--- START ---

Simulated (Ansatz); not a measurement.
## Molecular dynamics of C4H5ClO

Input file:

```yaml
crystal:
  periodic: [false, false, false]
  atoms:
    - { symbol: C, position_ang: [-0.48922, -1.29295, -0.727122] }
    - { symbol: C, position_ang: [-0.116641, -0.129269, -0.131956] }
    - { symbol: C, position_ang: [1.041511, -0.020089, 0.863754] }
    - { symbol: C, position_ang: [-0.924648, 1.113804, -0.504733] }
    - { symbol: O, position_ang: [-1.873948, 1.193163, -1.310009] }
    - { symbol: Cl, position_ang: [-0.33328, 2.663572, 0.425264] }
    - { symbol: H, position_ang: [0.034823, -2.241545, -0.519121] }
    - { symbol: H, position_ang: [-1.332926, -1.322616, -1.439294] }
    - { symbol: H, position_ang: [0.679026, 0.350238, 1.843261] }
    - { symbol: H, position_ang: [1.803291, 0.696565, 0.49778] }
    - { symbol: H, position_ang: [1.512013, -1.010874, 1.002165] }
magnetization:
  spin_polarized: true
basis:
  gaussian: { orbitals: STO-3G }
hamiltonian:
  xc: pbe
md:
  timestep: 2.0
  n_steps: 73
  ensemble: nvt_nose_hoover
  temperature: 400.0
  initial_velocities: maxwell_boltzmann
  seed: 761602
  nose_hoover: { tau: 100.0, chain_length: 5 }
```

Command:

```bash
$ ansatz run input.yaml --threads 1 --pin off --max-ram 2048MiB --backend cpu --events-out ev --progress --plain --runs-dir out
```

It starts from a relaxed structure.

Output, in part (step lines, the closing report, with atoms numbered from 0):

--- END ---

#### Activity
Once you reach the line containing "It starts from a relaxed structure.", include it and stop; until then, reproduce each line of the listing from its start exactly.

#### Task output
Simulated (Ansatz); not a measurement.
## Molecular dynamics of C4H5ClO

Input file:

```yaml
crystal:
  periodic: [false, false, false]
  atoms:
    - { symbol: C, position_ang: [-0.48922, -1.29295, -0.727122] }
    - { symbol: C, position_ang: [-0.116641, -0.129269, -0.131956] }
    - { symbol: C, position_ang: [1.041511, -0.020089, 0.863754] }
    - { symbol: C, position_ang: [-0.924648, 1.113804, -0.504733] }
    - { symbol: O, position_ang: [-1.873948, 1.193163, -1.310009] }
    - { symbol: Cl, position_ang: [-0.33328, 2.663572, 0.425264] }
    - { symbol: H, position_ang: [0.034823, -2.241545, -0.519121] }
    - { symbol: H, position_ang: [-1.332926, -1.322616, -1.439294] }
    - { symbol: H, position_ang: [0.679026, 0.350238, 1.843261] }
    - { symbol: H, position_ang: [1.803291, 0.696565, 0.49778] }
    - { symbol: H, position_ang: [1.512013, -1.010874, 1.002165] }
magnetization:
  spin_polarized: true
basis:
  gaussian: { orbitals: STO-3G }
hamiltonian:
  xc: pbe
md:
  timestep: 2.0
  n_steps: 73
  ensemble: nvt_nose_hoover
  temperature: 400.0
  initial_velocities: maxwell_boltzmann
  seed: 761602
  nose_hoover: { tau: 100.0, chain_length: 5 }
```

Command:

```bash
$ ansatz run input.yaml --threads 1 --pin off --max-ram 2048MiB --backend cpu --events-out ev --progress --plain --runs-dir out
```

It starts from a relaxed structure.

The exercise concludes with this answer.